Requirement
The line containing "How does this run end?" marks the end: restate word for word every line from the first line of the entries below through that one.

********

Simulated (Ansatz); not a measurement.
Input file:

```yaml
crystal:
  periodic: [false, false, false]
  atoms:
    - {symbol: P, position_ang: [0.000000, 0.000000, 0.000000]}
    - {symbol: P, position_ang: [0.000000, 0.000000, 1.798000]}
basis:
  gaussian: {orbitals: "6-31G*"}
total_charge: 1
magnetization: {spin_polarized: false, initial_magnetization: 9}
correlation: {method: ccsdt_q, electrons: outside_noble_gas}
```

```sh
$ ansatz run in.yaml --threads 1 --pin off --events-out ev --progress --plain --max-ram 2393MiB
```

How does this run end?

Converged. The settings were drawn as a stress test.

********

Exercise answer
Simulated (Ansatz); not a measurement.
Input file:

```yaml
crystal:
  periodic: [false, false, false]
  atoms:
    - {symbol: P, position_ang: [0.000000, 0.000000, 0.000000]}
    - {symbol: P, position_ang: [0.000000, 0.000000, 1.798000]}
basis:
  gaussian: {orbitals: "6-31G*"}
total_charge: 1
magnetization: {spin_polarized: false, initial_magnetization: 9}
correlation: {method: ccsdt_q, electrons: outside_noble_gas}
```

```sh
$ ansatz run in.yaml --threads 1 --pin off --events-out ev --progress --plain --max-ram 2393MiB
```

How does this run end?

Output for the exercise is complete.